Work request: After finding the line with "under 0.01 eV) |" in the entries below, retype exactly each line from there through the line with "Only differences to", including that final line.

===== Information given =====

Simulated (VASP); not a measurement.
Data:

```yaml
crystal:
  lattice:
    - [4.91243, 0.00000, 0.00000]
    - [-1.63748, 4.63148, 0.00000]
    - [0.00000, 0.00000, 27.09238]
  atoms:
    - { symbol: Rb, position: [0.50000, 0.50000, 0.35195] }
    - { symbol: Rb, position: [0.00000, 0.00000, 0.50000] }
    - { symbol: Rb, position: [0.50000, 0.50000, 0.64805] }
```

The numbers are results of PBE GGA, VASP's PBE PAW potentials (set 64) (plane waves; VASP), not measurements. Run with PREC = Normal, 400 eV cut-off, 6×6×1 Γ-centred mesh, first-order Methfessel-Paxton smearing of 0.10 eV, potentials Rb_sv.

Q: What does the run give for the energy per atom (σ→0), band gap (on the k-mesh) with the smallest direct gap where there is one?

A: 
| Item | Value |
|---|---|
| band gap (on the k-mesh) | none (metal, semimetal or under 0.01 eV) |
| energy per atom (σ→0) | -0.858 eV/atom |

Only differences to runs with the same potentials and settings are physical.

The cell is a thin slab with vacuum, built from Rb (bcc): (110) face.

=====

Exercise solution:
| band gap (on the k-mesh) | none (metal, semimetal or under 0.01 eV) |
| energy per atom (σ→0) | -0.858 eV/atom |

Only differences to runs with the same potentials and settings are physical.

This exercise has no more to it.